Print out the records below with nothing altered.

========

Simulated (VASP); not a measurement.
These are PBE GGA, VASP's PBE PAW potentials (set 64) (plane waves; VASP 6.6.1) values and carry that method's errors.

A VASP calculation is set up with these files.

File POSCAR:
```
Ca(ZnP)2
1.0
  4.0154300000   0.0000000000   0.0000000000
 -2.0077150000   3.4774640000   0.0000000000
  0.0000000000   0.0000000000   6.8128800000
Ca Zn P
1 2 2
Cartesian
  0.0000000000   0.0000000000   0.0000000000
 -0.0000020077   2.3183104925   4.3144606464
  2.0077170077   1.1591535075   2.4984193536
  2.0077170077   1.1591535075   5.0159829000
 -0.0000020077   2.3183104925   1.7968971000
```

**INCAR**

========

→ **ANSWER SPACE**
Simulated (VASP); not a measurement.
These are PBE GGA, VASP's PBE PAW potentials (set 64) (plane waves; VASP 6.6.1) values and carry that method's errors.

A VASP calculation is set up with these files.

File POSCAR:
```
Ca(ZnP)2
1.0
  4.0154300000   0.0000000000   0.0000000000
 -2.0077150000   3.4774640000   0.0000000000
  0.0000000000   0.0000000000   6.8128800000
Ca Zn P
1 2 2
Cartesian
  0.0000000000   0.0000000000   0.0000000000
 -0.0000020077   2.3183104925   4.3144606464
  2.0077170077   1.1591535075   2.4984193536
  2.0077170077   1.1591535075   5.0159829000
 -0.0000020077   2.3183104925   1.7968971000
```

**INCAR**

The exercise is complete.